** Opening Source information block **

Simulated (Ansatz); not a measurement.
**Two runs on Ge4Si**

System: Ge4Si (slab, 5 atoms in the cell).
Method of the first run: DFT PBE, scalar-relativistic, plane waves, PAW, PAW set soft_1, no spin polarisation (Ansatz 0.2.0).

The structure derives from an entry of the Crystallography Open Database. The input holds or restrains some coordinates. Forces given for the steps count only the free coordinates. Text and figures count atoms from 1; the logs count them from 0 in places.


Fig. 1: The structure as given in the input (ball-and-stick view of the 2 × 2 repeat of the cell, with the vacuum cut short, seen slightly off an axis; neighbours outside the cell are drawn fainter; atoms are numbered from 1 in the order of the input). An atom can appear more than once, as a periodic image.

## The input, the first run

** Closing Source information block **

Work instruction = Retype all of the entries shown above, exactly.

Problem solution =
Simulated (Ansatz); not a measurement.
**Two runs on Ge4Si**

System: Ge4Si (slab, 5 atoms in the cell).
Method of the first run: DFT PBE, scalar-relativistic, plane waves, PAW, PAW set soft_1, no spin polarisation (Ansatz 0.2.0).

The structure derives from an entry of the Crystallography Open Database. The input holds or restrains some coordinates. Forces given for the steps count only the free coordinates. Text and figures count atoms from 1; the logs count them from 0 in places.


Fig. 1: The structure as given in the input (ball-and-stick view of the 2 × 2 repeat of the cell, with the vacuum cut short, seen slightly off an axis; neighbours outside the cell are drawn fainter; atoms are numbered from 1 in the order of the input). An atom can appear more than once, as a periodic image.

## The input, the first run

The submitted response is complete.